BEGIN Record set

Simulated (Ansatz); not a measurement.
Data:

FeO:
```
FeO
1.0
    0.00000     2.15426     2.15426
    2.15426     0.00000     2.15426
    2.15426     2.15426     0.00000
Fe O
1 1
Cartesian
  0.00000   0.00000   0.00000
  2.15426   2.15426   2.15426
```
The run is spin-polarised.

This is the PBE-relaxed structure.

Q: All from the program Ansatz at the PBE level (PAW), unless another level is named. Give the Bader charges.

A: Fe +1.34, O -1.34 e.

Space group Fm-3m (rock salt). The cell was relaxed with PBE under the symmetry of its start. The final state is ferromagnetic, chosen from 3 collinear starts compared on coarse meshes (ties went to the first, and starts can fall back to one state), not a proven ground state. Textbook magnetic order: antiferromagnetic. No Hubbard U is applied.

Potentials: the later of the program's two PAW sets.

END Record set

Using the records above, output exactly the lines from the first through the line that contains "Space group Fm-3m", with both of those included.

Simulated (Ansatz); not a measurement.
Data:

FeO:
```
FeO
1.0
    0.00000     2.15426     2.15426
    2.15426     0.00000     2.15426
    2.15426     2.15426     0.00000
Fe O
1 1
Cartesian
  0.00000   0.00000   0.00000
  2.15426   2.15426   2.15426
```
The run is spin-polarised.

This is the PBE-relaxed structure.

Q: All from the program Ansatz at the PBE level (PAW), unless another level is named. Give the Bader charges.

A: Fe +1.34, O -1.34 e.

Space group Fm-3m (rock salt). The cell was relaxed with PBE under the symmetry of its start. The final state is ferromagnetic, chosen from 3 collinear starts compared on coarse meshes (ties went to the first, and starts can fall back to one state), not a proven ground state. Textbook magnetic order: antiferromagnetic. No Hubbard U is applied.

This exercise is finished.